Activity:
Using the records below, transcribe word for word the stretch from the line that contains "correction | no |" through the line that contains "These files were", both end lines included, and nothing else.

Dataset entries:
——

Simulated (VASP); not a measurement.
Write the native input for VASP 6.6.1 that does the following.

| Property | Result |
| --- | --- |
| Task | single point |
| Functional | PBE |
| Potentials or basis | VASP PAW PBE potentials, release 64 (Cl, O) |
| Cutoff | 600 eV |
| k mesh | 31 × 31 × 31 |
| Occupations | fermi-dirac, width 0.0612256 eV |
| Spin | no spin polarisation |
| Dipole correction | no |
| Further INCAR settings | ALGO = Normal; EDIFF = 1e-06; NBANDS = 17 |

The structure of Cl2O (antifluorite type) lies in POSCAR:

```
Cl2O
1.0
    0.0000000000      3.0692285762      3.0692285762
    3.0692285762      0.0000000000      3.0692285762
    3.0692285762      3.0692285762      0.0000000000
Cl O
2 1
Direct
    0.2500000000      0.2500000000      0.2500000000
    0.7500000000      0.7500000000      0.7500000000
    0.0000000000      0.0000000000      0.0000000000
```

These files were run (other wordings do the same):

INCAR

——

Task answer:
| Dipole correction | no |
| Further INCAR settings | ALGO = Normal; EDIFF = 1e-06; NBANDS = 17 |

The structure of Cl2O (antifluorite type) lies in POSCAR:

```
Cl2O
1.0
    0.0000000000      3.0692285762      3.0692285762
    3.0692285762      0.0000000000      3.0692285762
    3.0692285762      3.0692285762      0.0000000000
Cl O
2 1
Direct
    0.2500000000      0.2500000000      0.2500000000
    0.7500000000      0.7500000000      0.7500000000
    0.0000000000      0.0000000000      0.0000000000
```

These files were run (other wordings do the same):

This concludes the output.